§ Given records
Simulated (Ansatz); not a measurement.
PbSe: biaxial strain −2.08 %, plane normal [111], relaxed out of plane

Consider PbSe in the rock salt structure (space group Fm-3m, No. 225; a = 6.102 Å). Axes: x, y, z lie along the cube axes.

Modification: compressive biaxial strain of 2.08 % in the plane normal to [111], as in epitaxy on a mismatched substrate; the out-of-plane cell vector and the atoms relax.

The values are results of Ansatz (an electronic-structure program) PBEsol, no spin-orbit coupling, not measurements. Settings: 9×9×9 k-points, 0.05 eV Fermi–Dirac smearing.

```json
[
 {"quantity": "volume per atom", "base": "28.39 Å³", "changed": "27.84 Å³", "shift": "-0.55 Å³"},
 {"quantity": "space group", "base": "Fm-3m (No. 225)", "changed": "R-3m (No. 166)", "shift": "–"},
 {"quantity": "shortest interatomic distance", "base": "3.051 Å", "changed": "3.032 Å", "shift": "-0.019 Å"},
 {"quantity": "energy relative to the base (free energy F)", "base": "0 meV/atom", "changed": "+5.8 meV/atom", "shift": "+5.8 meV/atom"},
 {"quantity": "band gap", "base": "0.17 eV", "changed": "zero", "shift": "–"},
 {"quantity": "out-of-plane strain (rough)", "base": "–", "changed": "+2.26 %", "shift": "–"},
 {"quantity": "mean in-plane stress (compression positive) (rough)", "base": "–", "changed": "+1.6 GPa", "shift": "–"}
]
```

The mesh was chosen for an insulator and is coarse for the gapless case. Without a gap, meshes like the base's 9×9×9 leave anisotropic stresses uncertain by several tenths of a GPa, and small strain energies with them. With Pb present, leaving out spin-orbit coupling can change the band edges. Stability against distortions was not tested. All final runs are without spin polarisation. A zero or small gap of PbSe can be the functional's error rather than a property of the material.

§ Work task
Begin with the top line of the material and go as far as the line with "Consider PbSe in". Set down those lines exactly, both ends included, and nothing more.

§ Task output
Simulated (Ansatz); not a measurement.
PbSe: biaxial strain −2.08 %, plane normal [111], relaxed out of plane

Consider PbSe in the rock salt structure (space group Fm-3m, No. 225; a = 6.102 Å). Axes: x, y, z lie along the cube axes.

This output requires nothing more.